**Exercise:** Restrict the output to the lines below starting at the one that contains "The slope is" and ending at the one that contains "Runs of the", and restate them word for word, both ends included.

*** Begin section ***

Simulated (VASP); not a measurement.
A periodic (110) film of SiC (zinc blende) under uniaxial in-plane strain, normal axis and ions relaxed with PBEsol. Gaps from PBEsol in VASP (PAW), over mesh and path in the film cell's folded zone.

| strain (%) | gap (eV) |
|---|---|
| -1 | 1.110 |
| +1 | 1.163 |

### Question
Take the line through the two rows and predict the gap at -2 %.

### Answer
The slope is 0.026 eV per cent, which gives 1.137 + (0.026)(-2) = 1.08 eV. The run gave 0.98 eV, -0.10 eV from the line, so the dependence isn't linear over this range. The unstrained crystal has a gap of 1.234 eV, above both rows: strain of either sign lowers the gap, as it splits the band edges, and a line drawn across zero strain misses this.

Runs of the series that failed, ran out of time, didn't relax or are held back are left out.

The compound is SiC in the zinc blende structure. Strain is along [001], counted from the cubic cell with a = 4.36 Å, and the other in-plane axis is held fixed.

*** End section ***

**Exercise result:**
The slope is 0.026 eV per cent, which gives 1.137 + (0.026)(-2) = 1.08 eV. The run gave 0.98 eV, -0.10 eV from the line, so the dependence isn't linear over this range. The unstrained crystal has a gap of 1.234 eV, above both rows: strain of either sign lowers the gap, as it splits the band edges, and a line drawn across zero strain misses this.

Runs of the series that failed, ran out of time, didn't relax or are held back are left out.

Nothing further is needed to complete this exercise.